> **Material supplied**:
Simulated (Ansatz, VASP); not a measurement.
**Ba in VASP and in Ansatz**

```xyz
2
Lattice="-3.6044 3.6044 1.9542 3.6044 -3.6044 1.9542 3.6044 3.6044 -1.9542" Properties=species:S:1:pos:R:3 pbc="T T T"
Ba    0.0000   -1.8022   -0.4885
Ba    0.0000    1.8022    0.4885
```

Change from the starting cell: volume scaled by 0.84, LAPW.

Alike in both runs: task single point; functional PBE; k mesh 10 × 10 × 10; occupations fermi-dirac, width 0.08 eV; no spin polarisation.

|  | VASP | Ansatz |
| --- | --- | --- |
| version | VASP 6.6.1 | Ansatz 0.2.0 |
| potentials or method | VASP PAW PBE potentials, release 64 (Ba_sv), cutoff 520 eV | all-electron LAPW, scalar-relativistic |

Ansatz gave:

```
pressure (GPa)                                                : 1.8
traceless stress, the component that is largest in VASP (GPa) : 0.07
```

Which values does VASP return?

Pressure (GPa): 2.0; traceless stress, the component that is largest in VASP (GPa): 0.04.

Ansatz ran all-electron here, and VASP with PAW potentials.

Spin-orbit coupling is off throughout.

> **Work item**: Start at the first line of the data above. Stop after the line containing "Ansatz ran all-electron", reproducing each line exactly and adding nothing.

> **Response area**:
Simulated (Ansatz, VASP); not a measurement.
**Ba in VASP and in Ansatz**

```xyz
2
Lattice="-3.6044 3.6044 1.9542 3.6044 -3.6044 1.9542 3.6044 3.6044 -1.9542" Properties=species:S:1:pos:R:3 pbc="T T T"
Ba    0.0000   -1.8022   -0.4885
Ba    0.0000    1.8022    0.4885
```

Change from the starting cell: volume scaled by 0.84, LAPW.

Alike in both runs: task single point; functional PBE; k mesh 10 × 10 × 10; occupations fermi-dirac, width 0.08 eV; no spin polarisation.

|  | VASP | Ansatz |
| --- | --- | --- |
| version | VASP 6.6.1 | Ansatz 0.2.0 |
| potentials or method | VASP PAW PBE potentials, release 64 (Ba_sv), cutoff 520 eV | all-electron LAPW, scalar-relativistic |

Ansatz gave:

```
pressure (GPa)                                                : 1.8
traceless stress, the component that is largest in VASP (GPa) : 0.07
```

Which values does VASP return?

Pressure (GPa): 2.0; traceless stress, the component that is largest in VASP (GPa): 0.04.

Ansatz ran all-electron here, and VASP with PAW potentials.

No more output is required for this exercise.